# Activity
Below is a set of records; restate each one word for word.

>>>
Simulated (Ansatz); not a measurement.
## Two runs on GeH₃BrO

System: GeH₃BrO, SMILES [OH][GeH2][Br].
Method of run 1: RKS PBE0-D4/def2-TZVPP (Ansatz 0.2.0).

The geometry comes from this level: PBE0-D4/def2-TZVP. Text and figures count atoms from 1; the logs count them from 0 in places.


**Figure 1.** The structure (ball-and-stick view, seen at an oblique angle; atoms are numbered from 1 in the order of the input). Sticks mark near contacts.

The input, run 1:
<<<

# Answer box
Simulated (Ansatz); not a measurement.
## Two runs on GeH₃BrO

System: GeH₃BrO, SMILES [OH][GeH2][Br].
Method of run 1: RKS PBE0-D4/def2-TZVPP (Ansatz 0.2.0).

The geometry comes from this level: PBE0-D4/def2-TZVP. Text and figures count atoms from 1; the logs count them from 0 in places.


**Figure 1.** The structure (ball-and-stick view, seen at an oblique angle; atoms are numbered from 1 in the order of the input). Sticks mark near contacts.

The input, run 1:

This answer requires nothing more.